▶ [EXTRACTED RECORDS]:
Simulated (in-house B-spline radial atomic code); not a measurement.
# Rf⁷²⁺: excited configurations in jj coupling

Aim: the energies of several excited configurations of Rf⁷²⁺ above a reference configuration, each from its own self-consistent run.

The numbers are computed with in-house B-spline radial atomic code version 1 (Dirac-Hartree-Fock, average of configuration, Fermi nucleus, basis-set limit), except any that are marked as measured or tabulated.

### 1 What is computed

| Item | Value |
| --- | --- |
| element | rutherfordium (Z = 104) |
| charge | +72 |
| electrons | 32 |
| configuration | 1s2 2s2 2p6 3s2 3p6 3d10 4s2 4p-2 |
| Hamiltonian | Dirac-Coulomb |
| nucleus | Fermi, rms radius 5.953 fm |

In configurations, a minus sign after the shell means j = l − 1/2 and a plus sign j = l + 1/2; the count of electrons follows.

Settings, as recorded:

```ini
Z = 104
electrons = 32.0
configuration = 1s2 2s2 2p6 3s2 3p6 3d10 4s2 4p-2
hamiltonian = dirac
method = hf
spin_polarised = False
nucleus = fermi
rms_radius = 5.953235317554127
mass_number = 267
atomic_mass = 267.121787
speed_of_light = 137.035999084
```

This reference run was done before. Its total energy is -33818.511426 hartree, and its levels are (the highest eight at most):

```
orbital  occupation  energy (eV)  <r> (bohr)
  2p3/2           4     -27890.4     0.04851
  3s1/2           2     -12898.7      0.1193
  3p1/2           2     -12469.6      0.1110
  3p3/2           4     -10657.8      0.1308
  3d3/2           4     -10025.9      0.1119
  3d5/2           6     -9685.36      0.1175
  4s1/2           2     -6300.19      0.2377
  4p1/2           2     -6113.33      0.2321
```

▶ [REQUIREMENT]:
Output the data in full, precisely as it appears above.

▶ [REPLY]:
Simulated (in-house B-spline radial atomic code); not a measurement.
# Rf⁷²⁺: excited configurations in jj coupling

Aim: the energies of several excited configurations of Rf⁷²⁺ above a reference configuration, each from its own self-consistent run.

The numbers are computed with in-house B-spline radial atomic code version 1 (Dirac-Hartree-Fock, average of configuration, Fermi nucleus, basis-set limit), except any that are marked as measured or tabulated.

### 1 What is computed

| Item | Value |
| --- | --- |
| element | rutherfordium (Z = 104) |
| charge | +72 |
| electrons | 32 |
| configuration | 1s2 2s2 2p6 3s2 3p6 3d10 4s2 4p-2 |
| Hamiltonian | Dirac-Coulomb |
| nucleus | Fermi, rms radius 5.953 fm |

In configurations, a minus sign after the shell means j = l − 1/2 and a plus sign j = l + 1/2; the count of electrons follows.

Settings, as recorded:

```ini
Z = 104
electrons = 32.0
configuration = 1s2 2s2 2p6 3s2 3p6 3d10 4s2 4p-2
hamiltonian = dirac
method = hf
spin_polarised = False
nucleus = fermi
rms_radius = 5.953235317554127
mass_number = 267
atomic_mass = 267.121787
speed_of_light = 137.035999084
```

This reference run was done before. Its total energy is -33818.511426 hartree, and its levels are (the highest eight at most):

```
orbital  occupation  energy (eV)  <r> (bohr)
  2p3/2           4     -27890.4     0.04851
  3s1/2           2     -12898.7      0.1193
  3p1/2           2     -12469.6      0.1110
  3p3/2           4     -10657.8      0.1308
  3d3/2           4     -10025.9      0.1119
  3d5/2           6     -9685.36      0.1175
  4s1/2           2     -6300.19      0.2377
  4p1/2           2     -6113.33      0.2321
```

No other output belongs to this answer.